> Exercise
Repeat each record below exactly as given.

> Provided data
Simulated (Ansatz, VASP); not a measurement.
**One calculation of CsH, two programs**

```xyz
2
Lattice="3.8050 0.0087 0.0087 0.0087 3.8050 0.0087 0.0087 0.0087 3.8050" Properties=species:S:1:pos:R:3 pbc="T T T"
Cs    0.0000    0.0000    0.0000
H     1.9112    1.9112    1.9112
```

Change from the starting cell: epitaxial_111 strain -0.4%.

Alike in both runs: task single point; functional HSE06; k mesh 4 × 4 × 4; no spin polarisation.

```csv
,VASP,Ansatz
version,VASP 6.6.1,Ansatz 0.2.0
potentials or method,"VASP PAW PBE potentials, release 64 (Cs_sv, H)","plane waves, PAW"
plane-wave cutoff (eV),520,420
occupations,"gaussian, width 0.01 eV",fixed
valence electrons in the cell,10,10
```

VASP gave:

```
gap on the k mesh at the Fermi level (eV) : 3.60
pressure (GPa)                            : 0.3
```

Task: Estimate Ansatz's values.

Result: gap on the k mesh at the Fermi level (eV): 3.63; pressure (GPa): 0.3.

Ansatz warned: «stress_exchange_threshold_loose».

> Response
Simulated (Ansatz, VASP); not a measurement.
**One calculation of CsH, two programs**

```xyz
2
Lattice="3.8050 0.0087 0.0087 0.0087 3.8050 0.0087 0.0087 0.0087 3.8050" Properties=species:S:1:pos:R:3 pbc="T T T"
Cs    0.0000    0.0000    0.0000
H     1.9112    1.9112    1.9112
```

Change from the starting cell: epitaxial_111 strain -0.4%.

Alike in both runs: task single point; functional HSE06; k mesh 4 × 4 × 4; no spin polarisation.

```csv
,VASP,Ansatz
version,VASP 6.6.1,Ansatz 0.2.0
potentials or method,"VASP PAW PBE potentials, release 64 (Cs_sv, H)","plane waves, PAW"
plane-wave cutoff (eV),520,420
occupations,"gaussian, width 0.01 eV",fixed
valence electrons in the cell,10,10
```

VASP gave:

```
gap on the k mesh at the Fermi level (eV) : 3.60
pressure (GPa)                            : 0.3
```

Task: Estimate Ansatz's values.

Result: gap on the k mesh at the Fermi level (eV): 3.63; pressure (GPa): 0.3.

Ansatz warned: «stress_exchange_threshold_loose».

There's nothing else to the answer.